Brief:
Below are records to write out again, exactly as they read.

——

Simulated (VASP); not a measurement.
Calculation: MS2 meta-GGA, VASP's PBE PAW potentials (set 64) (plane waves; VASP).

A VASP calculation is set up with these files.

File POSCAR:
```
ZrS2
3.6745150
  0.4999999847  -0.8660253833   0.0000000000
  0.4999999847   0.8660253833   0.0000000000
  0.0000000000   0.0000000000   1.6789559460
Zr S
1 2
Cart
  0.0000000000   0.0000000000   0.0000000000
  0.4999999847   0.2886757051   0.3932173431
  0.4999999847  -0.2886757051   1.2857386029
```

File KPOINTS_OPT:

——

Exercise solution:
Simulated (VASP); not a measurement.
Calculation: MS2 meta-GGA, VASP's PBE PAW potentials (set 64) (plane waves; VASP).

A VASP calculation is set up with these files.

File POSCAR:
```
ZrS2
3.6745150
  0.4999999847  -0.8660253833   0.0000000000
  0.4999999847   0.8660253833   0.0000000000
  0.0000000000   0.0000000000   1.6789559460
Zr S
1 2
Cart
  0.0000000000   0.0000000000   0.0000000000
  0.4999999847   0.2886757051   0.3932173431
  0.4999999847  -0.2886757051   1.2857386029
```

File KPOINTS_OPT:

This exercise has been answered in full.